**Data listing**
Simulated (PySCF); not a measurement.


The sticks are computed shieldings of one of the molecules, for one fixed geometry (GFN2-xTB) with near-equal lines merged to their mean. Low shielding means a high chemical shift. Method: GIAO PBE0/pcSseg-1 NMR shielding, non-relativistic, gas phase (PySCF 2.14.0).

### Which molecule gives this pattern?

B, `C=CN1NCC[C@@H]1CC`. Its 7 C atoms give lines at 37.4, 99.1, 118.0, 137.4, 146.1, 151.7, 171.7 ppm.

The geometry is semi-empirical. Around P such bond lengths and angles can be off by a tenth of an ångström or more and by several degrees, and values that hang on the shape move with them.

**Work order**
Which lines run from the one holding "### Which molecule gives this pattern?" through the one holding "151.7, 171.7 ppm." in the records above? Repeat them exactly, both included, and nothing more.

**Exercise result**
### Which molecule gives this pattern?

B, `C=CN1NCC[C@@H]1CC`. Its 7 C atoms give lines at 37.4, 99.1, 118.0, 137.4, 146.1, 151.7, 171.7 ppm.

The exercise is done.